* [Work item]:
All lines before the one containing "Troubleshooting Quantum ESPRESSO: a", plus that line itself, are to be printed exactly as they appear below.

* [Dataset excerpts]:
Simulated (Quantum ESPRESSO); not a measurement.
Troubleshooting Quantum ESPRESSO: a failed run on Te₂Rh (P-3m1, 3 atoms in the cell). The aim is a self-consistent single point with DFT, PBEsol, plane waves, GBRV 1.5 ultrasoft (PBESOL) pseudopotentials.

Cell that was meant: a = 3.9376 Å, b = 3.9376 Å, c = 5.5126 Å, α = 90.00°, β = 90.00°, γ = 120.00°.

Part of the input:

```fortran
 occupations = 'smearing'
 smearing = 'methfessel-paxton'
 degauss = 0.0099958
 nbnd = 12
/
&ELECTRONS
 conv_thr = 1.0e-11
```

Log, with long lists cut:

* [Worked solution]:
Simulated (Quantum ESPRESSO); not a measurement.
Troubleshooting Quantum ESPRESSO: a failed run on Te₂Rh (P-3m1, 3 atoms in the cell). The aim is a self-consistent single point with DFT, PBEsol, plane waves, GBRV 1.5 ultrasoft (PBESOL) pseudopotentials.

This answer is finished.